▶ Data:
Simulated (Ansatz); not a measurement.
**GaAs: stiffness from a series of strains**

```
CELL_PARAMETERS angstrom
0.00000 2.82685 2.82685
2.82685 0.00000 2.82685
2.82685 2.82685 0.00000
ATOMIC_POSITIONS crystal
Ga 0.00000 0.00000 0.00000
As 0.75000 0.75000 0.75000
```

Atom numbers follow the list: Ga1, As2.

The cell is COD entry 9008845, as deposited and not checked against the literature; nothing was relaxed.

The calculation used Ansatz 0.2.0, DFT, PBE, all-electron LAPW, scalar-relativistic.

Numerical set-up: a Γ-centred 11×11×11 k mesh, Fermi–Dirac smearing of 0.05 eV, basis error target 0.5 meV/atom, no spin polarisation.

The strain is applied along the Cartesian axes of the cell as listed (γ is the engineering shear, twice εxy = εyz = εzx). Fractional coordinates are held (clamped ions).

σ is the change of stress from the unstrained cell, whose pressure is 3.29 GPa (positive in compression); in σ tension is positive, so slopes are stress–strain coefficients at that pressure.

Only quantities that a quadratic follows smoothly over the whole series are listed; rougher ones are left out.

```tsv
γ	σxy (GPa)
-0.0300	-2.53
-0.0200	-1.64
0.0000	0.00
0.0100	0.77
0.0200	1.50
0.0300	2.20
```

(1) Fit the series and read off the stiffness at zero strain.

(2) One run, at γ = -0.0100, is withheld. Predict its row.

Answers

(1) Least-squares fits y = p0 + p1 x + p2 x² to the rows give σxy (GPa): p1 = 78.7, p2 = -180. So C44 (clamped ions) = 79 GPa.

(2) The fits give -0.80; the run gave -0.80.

▶ Task item: Reproduce the records above exactly, character for character.

▶ Written response:
Simulated (Ansatz); not a measurement.
**GaAs: stiffness from a series of strains**

```
CELL_PARAMETERS angstrom
0.00000 2.82685 2.82685
2.82685 0.00000 2.82685
2.82685 2.82685 0.00000
ATOMIC_POSITIONS crystal
Ga 0.00000 0.00000 0.00000
As 0.75000 0.75000 0.75000
```

Atom numbers follow the list: Ga1, As2.

The cell is COD entry 9008845, as deposited and not checked against the literature; nothing was relaxed.

The calculation used Ansatz 0.2.0, DFT, PBE, all-electron LAPW, scalar-relativistic.

Numerical set-up: a Γ-centred 11×11×11 k mesh, Fermi–Dirac smearing of 0.05 eV, basis error target 0.5 meV/atom, no spin polarisation.

The strain is applied along the Cartesian axes of the cell as listed (γ is the engineering shear, twice εxy = εyz = εzx). Fractional coordinates are held (clamped ions).

σ is the change of stress from the unstrained cell, whose pressure is 3.29 GPa (positive in compression); in σ tension is positive, so slopes are stress–strain coefficients at that pressure.

Only quantities that a quadratic follows smoothly over the whole series are listed; rougher ones are left out.

```tsv
γ	σxy (GPa)
-0.0300	-2.53
-0.0200	-1.64
0.0000	0.00
0.0100	0.77
0.0200	1.50
0.0300	2.20
```

(1) Fit the series and read off the stiffness at zero strain.

(2) One run, at γ = -0.0100, is withheld. Predict its row.

Answers

(1) Least-squares fits y = p0 + p1 x + p2 x² to the rows give σxy (GPa): p1 = 78.7, p2 = -180. So C44 (clamped ions) = 79 GPa.

(2) The fits give -0.80; the run gave -0.80.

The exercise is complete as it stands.